> Assigned task:
Only the lines from the beginning of the data below through the line that contains "Q: How do the" should be repeated, exactly as written.

++++++++++++++++++++

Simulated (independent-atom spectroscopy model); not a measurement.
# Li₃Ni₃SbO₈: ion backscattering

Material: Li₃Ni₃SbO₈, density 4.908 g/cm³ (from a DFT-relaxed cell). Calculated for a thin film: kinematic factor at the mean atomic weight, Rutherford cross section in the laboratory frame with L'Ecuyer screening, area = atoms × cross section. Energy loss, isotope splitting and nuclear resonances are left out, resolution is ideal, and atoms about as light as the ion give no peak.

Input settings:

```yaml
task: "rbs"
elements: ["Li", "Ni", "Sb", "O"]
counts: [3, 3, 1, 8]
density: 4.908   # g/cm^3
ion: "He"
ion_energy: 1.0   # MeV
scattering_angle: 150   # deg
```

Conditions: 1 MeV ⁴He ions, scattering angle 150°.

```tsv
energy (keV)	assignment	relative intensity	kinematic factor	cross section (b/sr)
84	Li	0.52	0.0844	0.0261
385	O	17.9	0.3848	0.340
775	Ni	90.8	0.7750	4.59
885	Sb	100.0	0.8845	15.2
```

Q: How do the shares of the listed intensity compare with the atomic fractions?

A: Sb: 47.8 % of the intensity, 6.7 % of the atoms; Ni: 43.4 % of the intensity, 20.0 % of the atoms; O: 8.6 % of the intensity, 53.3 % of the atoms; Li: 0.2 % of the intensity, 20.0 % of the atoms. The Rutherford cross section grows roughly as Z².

++++++++++++++++++++

> Exercise result:
Simulated (independent-atom spectroscopy model); not a measurement.
# Li₃Ni₃SbO₈: ion backscattering

Material: Li₃Ni₃SbO₈, density 4.908 g/cm³ (from a DFT-relaxed cell). Calculated for a thin film: kinematic factor at the mean atomic weight, Rutherford cross section in the laboratory frame with L'Ecuyer screening, area = atoms × cross section. Energy loss, isotope splitting and nuclear resonances are left out, resolution is ideal, and atoms about as light as the ion give no peak.

Input settings:

```yaml
task: "rbs"
elements: ["Li", "Ni", "Sb", "O"]
counts: [3, 3, 1, 8]
density: 4.908   # g/cm^3
ion: "He"
ion_energy: 1.0   # MeV
scattering_angle: 150   # deg
```

Conditions: 1 MeV ⁴He ions, scattering angle 150°.

```tsv
energy (keV)	assignment	relative intensity	kinematic factor	cross section (b/sr)
84	Li	0.52	0.0844	0.0261
385	O	17.9	0.3848	0.340
775	Ni	90.8	0.7750	4.59
885	Sb	100.0	0.8845	15.2
```

Q: How do the shares of the listed intensity compare with the atomic fractions?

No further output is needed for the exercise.